BRIEF>
Copy all of the records word for word.

BEGIN

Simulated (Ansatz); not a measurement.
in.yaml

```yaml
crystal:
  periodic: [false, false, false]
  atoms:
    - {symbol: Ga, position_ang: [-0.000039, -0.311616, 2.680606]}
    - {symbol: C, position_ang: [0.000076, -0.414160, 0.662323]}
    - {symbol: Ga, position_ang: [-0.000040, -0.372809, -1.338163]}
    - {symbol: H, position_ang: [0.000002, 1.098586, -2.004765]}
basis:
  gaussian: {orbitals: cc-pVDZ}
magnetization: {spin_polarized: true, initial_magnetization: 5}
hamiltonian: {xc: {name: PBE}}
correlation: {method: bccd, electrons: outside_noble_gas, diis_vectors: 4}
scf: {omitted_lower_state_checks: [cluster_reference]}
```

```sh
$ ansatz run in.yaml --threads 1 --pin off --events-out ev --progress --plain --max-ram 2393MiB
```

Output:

END

ANSWER BOX>
Simulated (Ansatz); not a measurement.
in.yaml

```yaml
crystal:
  periodic: [false, false, false]
  atoms:
    - {symbol: Ga, position_ang: [-0.000039, -0.311616, 2.680606]}
    - {symbol: C, position_ang: [0.000076, -0.414160, 0.662323]}
    - {symbol: Ga, position_ang: [-0.000040, -0.372809, -1.338163]}
    - {symbol: H, position_ang: [0.000002, 1.098586, -2.004765]}
basis:
  gaussian: {orbitals: cc-pVDZ}
magnetization: {spin_polarized: true, initial_magnetization: 5}
hamiltonian: {xc: {name: PBE}}
correlation: {method: bccd, electrons: outside_noble_gas, diis_vectors: 4}
scf: {omitted_lower_state_checks: [cluster_reference]}
```

```sh
$ ansatz run in.yaml --threads 1 --pin off --events-out ev --progress --plain --max-ram 2393MiB
```

Output:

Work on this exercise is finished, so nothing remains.